[Records supplied — start]
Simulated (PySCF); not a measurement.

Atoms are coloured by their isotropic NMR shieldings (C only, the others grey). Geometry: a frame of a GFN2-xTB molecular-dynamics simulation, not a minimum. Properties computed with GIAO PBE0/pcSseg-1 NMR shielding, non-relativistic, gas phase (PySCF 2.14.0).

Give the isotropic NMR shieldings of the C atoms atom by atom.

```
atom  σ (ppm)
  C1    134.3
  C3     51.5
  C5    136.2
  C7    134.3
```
[Records supplied — finish]

Restate each record word for word.

Simulated (PySCF); not a measurement.

Atoms are coloured by their isotropic NMR shieldings (C only, the others grey). Geometry: a frame of a GFN2-xTB molecular-dynamics simulation, not a minimum. Properties computed with GIAO PBE0/pcSseg-1 NMR shielding, non-relativistic, gas phase (PySCF 2.14.0).

Give the isotropic NMR shieldings of the C atoms atom by atom.

```
atom  σ (ppm)
  C1    134.3
  C3     51.5
  C5    136.2
  C7    134.3
```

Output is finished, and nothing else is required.